→ WORK ORDER
Copy exactly the lines of the material below, starting with the first and including the line that holds "This step: maximally".

→ DATA
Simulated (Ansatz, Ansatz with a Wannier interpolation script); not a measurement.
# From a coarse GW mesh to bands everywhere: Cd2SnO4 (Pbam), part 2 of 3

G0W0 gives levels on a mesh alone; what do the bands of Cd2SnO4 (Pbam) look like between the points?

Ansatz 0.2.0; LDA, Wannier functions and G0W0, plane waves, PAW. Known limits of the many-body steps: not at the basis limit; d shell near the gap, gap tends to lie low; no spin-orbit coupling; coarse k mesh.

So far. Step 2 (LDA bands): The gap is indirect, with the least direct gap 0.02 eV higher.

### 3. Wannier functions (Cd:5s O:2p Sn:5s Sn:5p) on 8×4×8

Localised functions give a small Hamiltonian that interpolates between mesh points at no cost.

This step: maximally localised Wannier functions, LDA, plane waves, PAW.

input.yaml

→ WRITTEN REPLY
Simulated (Ansatz, Ansatz with a Wannier interpolation script); not a measurement.
# From a coarse GW mesh to bands everywhere: Cd2SnO4 (Pbam), part 2 of 3

G0W0 gives levels on a mesh alone; what do the bands of Cd2SnO4 (Pbam) look like between the points?

Ansatz 0.2.0; LDA, Wannier functions and G0W0, plane waves, PAW. Known limits of the many-body steps: not at the basis limit; d shell near the gap, gap tends to lie low; no spin-orbit coupling; coarse k mesh.

So far. Step 2 (LDA bands): The gap is indirect, with the least direct gap 0.02 eV higher.

### 3. Wannier functions (Cd:5s O:2p Sn:5s Sn:5p) on 8×4×8

Localised functions give a small Hamiltonian that interpolates between mesh points at no cost.

This step: maximally localised Wannier functions, LDA, plane waves, PAW.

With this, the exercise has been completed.